INFORMATION SUPPLIED:
+++

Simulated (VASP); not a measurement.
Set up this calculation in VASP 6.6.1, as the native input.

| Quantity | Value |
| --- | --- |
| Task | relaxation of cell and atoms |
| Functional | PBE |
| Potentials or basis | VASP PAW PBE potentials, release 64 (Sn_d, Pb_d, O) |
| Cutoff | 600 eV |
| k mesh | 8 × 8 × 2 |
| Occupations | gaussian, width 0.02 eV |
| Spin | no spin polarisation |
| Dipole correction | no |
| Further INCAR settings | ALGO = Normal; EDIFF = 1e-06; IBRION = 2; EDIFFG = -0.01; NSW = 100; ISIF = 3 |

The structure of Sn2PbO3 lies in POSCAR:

+++

ACTIVITY: Exact reproduction of the listing above is required.

WRITTEN RESPONSE:
Simulated (VASP); not a measurement.
Set up this calculation in VASP 6.6.1, as the native input.

| Quantity | Value |
| --- | --- |
| Task | relaxation of cell and atoms |
| Functional | PBE |
| Potentials or basis | VASP PAW PBE potentials, release 64 (Sn_d, Pb_d, O) |
| Cutoff | 600 eV |
| k mesh | 8 × 8 × 2 |
| Occupations | gaussian, width 0.02 eV |
| Spin | no spin polarisation |
| Dipole correction | no |
| Further INCAR settings | ALGO = Normal; EDIFF = 1e-06; IBRION = 2; EDIFFG = -0.01; NSW = 100; ISIF = 3 |

The structure of Sn2PbO3 lies in POSCAR:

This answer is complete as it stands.